**ENTRIES SUPPLIED:**
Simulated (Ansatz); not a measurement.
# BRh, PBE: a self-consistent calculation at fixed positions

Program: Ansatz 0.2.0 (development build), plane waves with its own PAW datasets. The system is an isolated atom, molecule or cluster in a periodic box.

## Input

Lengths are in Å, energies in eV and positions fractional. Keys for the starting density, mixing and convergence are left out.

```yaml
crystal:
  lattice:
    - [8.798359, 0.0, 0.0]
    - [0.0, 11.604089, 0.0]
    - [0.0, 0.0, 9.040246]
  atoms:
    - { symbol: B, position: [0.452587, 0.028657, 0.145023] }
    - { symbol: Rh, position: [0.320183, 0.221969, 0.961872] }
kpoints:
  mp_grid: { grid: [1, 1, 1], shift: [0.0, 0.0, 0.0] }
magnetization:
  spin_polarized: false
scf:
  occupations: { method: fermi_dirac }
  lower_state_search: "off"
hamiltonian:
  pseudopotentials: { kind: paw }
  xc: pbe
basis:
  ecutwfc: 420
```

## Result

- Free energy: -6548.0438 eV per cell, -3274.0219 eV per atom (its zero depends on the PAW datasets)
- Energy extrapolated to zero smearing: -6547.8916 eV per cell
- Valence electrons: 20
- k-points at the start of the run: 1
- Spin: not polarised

**WORK REQUEST:**
Repeat each record word for word. Do not leave any out.

**YOUR SOLUTION:**
Simulated (Ansatz); not a measurement.
# BRh, PBE: a self-consistent calculation at fixed positions

Program: Ansatz 0.2.0 (development build), plane waves with its own PAW datasets. The system is an isolated atom, molecule or cluster in a periodic box.

## Input

Lengths are in Å, energies in eV and positions fractional. Keys for the starting density, mixing and convergence are left out.

```yaml
crystal:
  lattice:
    - [8.798359, 0.0, 0.0]
    - [0.0, 11.604089, 0.0]
    - [0.0, 0.0, 9.040246]
  atoms:
    - { symbol: B, position: [0.452587, 0.028657, 0.145023] }
    - { symbol: Rh, position: [0.320183, 0.221969, 0.961872] }
kpoints:
  mp_grid: { grid: [1, 1, 1], shift: [0.0, 0.0, 0.0] }
magnetization:
  spin_polarized: false
scf:
  occupations: { method: fermi_dirac }
  lower_state_search: "off"
hamiltonian:
  pseudopotentials: { kind: paw }
  xc: pbe
basis:
  ecutwfc: 420
```

## Result

- Free energy: -6548.0438 eV per cell, -3274.0219 eV per atom (its zero depends on the PAW datasets)
- Energy extrapolated to zero smearing: -6547.8916 eV per cell
- Valence electrons: 20
- k-points at the start of the run: 1
- Spin: not polarised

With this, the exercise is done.